## REQUIREMENT
The data below should be duplicated in full, unchanged.

## RECORDED INFORMATION
=====

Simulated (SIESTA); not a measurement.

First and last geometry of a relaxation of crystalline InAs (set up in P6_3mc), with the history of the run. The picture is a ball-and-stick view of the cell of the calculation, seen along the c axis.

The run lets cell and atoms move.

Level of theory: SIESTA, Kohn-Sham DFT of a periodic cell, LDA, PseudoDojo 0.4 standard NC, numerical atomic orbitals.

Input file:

=====

## ANSWER SPACE
Simulated (SIESTA); not a measurement.

First and last geometry of a relaxation of crystalline InAs (set up in P6_3mc), with the history of the run. The picture is a ball-and-stick view of the cell of the calculation, seen along the c axis.

The run lets cell and atoms move.

Level of theory: SIESTA, Kohn-Sham DFT of a periodic cell, LDA, PseudoDojo 0.4 standard NC, numerical atomic orbitals.

Input file:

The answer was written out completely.